------ DATA UNDER STUDY

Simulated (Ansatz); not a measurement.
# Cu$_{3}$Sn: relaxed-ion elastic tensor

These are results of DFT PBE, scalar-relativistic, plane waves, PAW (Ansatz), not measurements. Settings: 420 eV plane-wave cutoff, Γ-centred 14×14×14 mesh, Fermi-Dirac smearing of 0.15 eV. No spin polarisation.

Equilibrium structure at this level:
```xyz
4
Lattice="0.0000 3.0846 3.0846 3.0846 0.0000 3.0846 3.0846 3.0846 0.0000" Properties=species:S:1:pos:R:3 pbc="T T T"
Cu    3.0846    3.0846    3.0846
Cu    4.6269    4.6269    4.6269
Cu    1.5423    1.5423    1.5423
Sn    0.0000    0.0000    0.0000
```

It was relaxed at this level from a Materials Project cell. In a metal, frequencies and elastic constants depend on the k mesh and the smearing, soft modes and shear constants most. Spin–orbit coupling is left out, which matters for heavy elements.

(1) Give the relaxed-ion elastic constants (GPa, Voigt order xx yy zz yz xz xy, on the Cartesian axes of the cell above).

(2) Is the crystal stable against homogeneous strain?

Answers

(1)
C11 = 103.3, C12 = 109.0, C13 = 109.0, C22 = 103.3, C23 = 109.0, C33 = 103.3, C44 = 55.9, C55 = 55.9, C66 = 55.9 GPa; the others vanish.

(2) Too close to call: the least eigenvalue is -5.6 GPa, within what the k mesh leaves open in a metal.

------------

→ **WORK ORDER**
Output, please, only the lines running from the start of the entries through the line that contains "C11 = 103.3, C12", including both of those lines.

→ **RESPONSE**
Simulated (Ansatz); not a measurement.
# Cu$_{3}$Sn: relaxed-ion elastic tensor

These are results of DFT PBE, scalar-relativistic, plane waves, PAW (Ansatz), not measurements. Settings: 420 eV plane-wave cutoff, Γ-centred 14×14×14 mesh, Fermi-Dirac smearing of 0.15 eV. No spin polarisation.

Equilibrium structure at this level:
```xyz
4
Lattice="0.0000 3.0846 3.0846 3.0846 0.0000 3.0846 3.0846 3.0846 0.0000" Properties=species:S:1:pos:R:3 pbc="T T T"
Cu    3.0846    3.0846    3.0846
Cu    4.6269    4.6269    4.6269
Cu    1.5423    1.5423    1.5423
Sn    0.0000    0.0000    0.0000
```

It was relaxed at this level from a Materials Project cell. In a metal, frequencies and elastic constants depend on the k mesh and the smearing, soft modes and shear constants most. Spin–orbit coupling is left out, which matters for heavy elements.

(1) Give the relaxed-ion elastic constants (GPa, Voigt order xx yy zz yz xz xy, on the Cartesian axes of the cell above).

(2) Is the crystal stable against homogeneous strain?

Answers

(1)
C11 = 103.3, C12 = 109.0, C13 = 109.0, C22 = 103.3, C23 = 109.0, C33 = 103.3, C44 = 55.9, C55 = 55.9, C66 = 55.9 GPa; the others vanish.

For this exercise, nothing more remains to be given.